▶ **Dataset extract**
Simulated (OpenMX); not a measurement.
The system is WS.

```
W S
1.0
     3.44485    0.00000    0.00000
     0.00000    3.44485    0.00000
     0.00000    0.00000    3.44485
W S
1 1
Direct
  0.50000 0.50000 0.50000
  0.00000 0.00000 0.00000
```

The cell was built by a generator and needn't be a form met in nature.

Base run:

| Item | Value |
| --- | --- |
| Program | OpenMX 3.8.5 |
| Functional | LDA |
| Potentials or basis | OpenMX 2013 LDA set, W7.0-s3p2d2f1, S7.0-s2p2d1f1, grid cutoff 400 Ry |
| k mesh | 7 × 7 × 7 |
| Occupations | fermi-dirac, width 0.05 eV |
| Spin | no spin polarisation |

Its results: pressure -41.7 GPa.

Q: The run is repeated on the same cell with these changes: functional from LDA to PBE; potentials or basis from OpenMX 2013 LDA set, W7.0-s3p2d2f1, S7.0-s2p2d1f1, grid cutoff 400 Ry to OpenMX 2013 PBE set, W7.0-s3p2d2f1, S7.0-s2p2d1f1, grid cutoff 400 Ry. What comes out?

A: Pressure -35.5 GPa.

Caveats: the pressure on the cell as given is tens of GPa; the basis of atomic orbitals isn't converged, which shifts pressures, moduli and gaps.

▶ **Work task**
The response must repeat exactly the lines from the top of the material through the line containing "Its results: pressure -41.7 GPa.", both included, with no other output.

▶ **Exercise response**
Simulated (OpenMX); not a measurement.
The system is WS.

```
W S
1.0
     3.44485    0.00000    0.00000
     0.00000    3.44485    0.00000
     0.00000    0.00000    3.44485
W S
1 1
Direct
  0.50000 0.50000 0.50000
  0.00000 0.00000 0.00000
```

The cell was built by a generator and needn't be a form met in nature.

Base run:

| Item | Value |
| --- | --- |
| Program | OpenMX 3.8.5 |
| Functional | LDA |
| Potentials or basis | OpenMX 2013 LDA set, W7.0-s3p2d2f1, S7.0-s2p2d1f1, grid cutoff 400 Ry |
| k mesh | 7 × 7 × 7 |
| Occupations | fermi-dirac, width 0.05 eV |
| Spin | no spin polarisation |

Its results: pressure -41.7 GPa.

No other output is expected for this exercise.